REQUIRED ACTION: Every line from the start of the listing below through the line that contains "Lowest singlet levels" is to be reproduced word for word.

EXTRACTED DATA:
+-------+
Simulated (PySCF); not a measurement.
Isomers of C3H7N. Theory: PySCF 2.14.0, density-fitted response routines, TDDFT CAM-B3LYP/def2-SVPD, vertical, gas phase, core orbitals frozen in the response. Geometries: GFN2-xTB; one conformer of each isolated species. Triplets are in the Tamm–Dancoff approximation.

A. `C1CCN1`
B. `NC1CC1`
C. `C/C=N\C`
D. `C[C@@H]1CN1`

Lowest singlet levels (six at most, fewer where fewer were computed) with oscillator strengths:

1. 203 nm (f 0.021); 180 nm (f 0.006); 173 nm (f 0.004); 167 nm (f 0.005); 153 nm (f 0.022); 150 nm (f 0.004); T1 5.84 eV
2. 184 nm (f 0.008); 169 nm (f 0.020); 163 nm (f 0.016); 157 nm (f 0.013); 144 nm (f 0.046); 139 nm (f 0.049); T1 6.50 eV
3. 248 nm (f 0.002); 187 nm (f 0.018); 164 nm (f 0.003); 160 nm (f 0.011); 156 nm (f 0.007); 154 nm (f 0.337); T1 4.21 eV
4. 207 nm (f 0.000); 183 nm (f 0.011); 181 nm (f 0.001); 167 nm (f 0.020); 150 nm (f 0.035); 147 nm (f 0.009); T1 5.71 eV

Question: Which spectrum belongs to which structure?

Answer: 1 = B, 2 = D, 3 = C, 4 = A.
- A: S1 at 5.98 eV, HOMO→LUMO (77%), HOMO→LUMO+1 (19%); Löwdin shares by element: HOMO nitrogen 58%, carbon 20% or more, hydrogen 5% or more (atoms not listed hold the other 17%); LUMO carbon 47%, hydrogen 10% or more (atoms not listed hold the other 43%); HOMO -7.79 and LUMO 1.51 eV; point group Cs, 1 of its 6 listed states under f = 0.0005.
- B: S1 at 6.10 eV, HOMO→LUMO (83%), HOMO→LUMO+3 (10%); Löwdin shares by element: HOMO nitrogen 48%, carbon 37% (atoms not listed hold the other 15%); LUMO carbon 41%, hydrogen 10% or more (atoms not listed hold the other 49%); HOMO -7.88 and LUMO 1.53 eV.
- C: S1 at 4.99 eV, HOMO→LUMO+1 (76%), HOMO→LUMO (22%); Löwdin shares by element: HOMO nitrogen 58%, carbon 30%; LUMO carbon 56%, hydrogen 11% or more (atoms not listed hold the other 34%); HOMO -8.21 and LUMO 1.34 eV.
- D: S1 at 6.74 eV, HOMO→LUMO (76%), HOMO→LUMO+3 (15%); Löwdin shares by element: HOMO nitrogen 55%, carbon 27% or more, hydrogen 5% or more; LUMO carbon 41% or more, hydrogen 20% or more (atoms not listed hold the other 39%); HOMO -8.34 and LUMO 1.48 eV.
+-------+

RESULT:
Simulated (PySCF); not a measurement.
Isomers of C3H7N. Theory: PySCF 2.14.0, density-fitted response routines, TDDFT CAM-B3LYP/def2-SVPD, vertical, gas phase, core orbitals frozen in the response. Geometries: GFN2-xTB; one conformer of each isolated species. Triplets are in the Tamm–Dancoff approximation.

A. `C1CCN1`
B. `NC1CC1`
C. `C/C=N\C`
D. `C[C@@H]1CN1`

Lowest singlet levels (six at most, fewer where fewer were computed) with oscillator strengths:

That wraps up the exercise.